-- -- --

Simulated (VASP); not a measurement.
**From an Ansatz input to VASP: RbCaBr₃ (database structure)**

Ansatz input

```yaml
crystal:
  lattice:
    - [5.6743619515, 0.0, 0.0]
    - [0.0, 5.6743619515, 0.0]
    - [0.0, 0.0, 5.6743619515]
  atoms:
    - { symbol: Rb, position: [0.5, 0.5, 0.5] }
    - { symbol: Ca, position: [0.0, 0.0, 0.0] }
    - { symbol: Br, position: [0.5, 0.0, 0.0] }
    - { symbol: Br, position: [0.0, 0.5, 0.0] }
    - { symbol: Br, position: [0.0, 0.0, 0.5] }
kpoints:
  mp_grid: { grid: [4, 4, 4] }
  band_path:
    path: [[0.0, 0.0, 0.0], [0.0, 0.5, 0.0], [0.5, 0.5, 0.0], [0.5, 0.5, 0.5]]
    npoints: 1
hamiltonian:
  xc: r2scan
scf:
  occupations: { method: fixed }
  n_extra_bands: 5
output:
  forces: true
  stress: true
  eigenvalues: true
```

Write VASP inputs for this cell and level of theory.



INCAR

-- -- --

> Action item
Return the entries above word for word.

> Written reply
Simulated (VASP); not a measurement.
**From an Ansatz input to VASP: RbCaBr₃ (database structure)**

Ansatz input

```yaml
crystal:
  lattice:
    - [5.6743619515, 0.0, 0.0]
    - [0.0, 5.6743619515, 0.0]
    - [0.0, 0.0, 5.6743619515]
  atoms:
    - { symbol: Rb, position: [0.5, 0.5, 0.5] }
    - { symbol: Ca, position: [0.0, 0.0, 0.0] }
    - { symbol: Br, position: [0.5, 0.0, 0.0] }
    - { symbol: Br, position: [0.0, 0.5, 0.0] }
    - { symbol: Br, position: [0.0, 0.0, 0.5] }
kpoints:
  mp_grid: { grid: [4, 4, 4] }
  band_path:
    path: [[0.0, 0.0, 0.0], [0.0, 0.5, 0.0], [0.5, 0.5, 0.0], [0.5, 0.5, 0.5]]
    npoints: 1
hamiltonian:
  xc: r2scan
scf:
  occupations: { method: fixed }
  n_extra_bands: 5
output:
  forces: true
  stress: true
  eigenvalues: true
```

Write VASP inputs for this cell and level of theory.



INCAR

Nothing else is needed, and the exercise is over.